Reproduce every entry word for word.

Given data
-- -- --
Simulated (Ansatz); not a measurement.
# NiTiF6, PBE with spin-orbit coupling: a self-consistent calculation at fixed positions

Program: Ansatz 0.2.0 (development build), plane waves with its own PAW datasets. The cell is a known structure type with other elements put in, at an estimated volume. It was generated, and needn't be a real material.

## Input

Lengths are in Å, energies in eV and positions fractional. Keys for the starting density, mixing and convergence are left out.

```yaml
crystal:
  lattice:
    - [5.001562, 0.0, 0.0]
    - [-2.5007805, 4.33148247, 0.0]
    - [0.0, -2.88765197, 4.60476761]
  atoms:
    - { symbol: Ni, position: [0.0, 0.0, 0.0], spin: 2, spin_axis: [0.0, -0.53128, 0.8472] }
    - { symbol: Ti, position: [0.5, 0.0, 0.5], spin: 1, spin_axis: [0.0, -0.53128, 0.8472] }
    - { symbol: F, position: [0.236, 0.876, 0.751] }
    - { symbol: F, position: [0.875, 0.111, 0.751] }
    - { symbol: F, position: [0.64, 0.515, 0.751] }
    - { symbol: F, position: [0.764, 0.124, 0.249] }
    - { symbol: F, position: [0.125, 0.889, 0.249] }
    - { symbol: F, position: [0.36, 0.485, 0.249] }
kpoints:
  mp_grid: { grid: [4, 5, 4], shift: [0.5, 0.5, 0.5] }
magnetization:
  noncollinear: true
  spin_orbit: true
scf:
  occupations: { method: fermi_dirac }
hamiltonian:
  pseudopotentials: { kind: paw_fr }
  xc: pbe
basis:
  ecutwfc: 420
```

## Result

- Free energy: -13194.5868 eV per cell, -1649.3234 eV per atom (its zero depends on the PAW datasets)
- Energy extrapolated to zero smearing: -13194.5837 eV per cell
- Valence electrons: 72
-- -- --

Answer space
Simulated (Ansatz); not a measurement.
# NiTiF6, PBE with spin-orbit coupling: a self-consistent calculation at fixed positions

Program: Ansatz 0.2.0 (development build), plane waves with its own PAW datasets. The cell is a known structure type with other elements put in, at an estimated volume. It was generated, and needn't be a real material.

## Input

Lengths are in Å, energies in eV and positions fractional. Keys for the starting density, mixing and convergence are left out.

```yaml
crystal:
  lattice:
    - [5.001562, 0.0, 0.0]
    - [-2.5007805, 4.33148247, 0.0]
    - [0.0, -2.88765197, 4.60476761]
  atoms:
    - { symbol: Ni, position: [0.0, 0.0, 0.0], spin: 2, spin_axis: [0.0, -0.53128, 0.8472] }
    - { symbol: Ti, position: [0.5, 0.0, 0.5], spin: 1, spin_axis: [0.0, -0.53128, 0.8472] }
    - { symbol: F, position: [0.236, 0.876, 0.751] }
    - { symbol: F, position: [0.875, 0.111, 0.751] }
    - { symbol: F, position: [0.64, 0.515, 0.751] }
    - { symbol: F, position: [0.764, 0.124, 0.249] }
    - { symbol: F, position: [0.125, 0.889, 0.249] }
    - { symbol: F, position: [0.36, 0.485, 0.249] }
kpoints:
  mp_grid: { grid: [4, 5, 4], shift: [0.5, 0.5, 0.5] }
magnetization:
  noncollinear: true
  spin_orbit: true
scf:
  occupations: { method: fermi_dirac }
hamiltonian:
  pseudopotentials: { kind: paw_fr }
  xc: pbe
basis:
  ecutwfc: 420
```

## Result

- Free energy: -13194.5868 eV per cell, -1649.3234 eV per atom (its zero depends on the PAW datasets)
- Energy extrapolated to zero smearing: -13194.5837 eV per cell
- Valence electrons: 72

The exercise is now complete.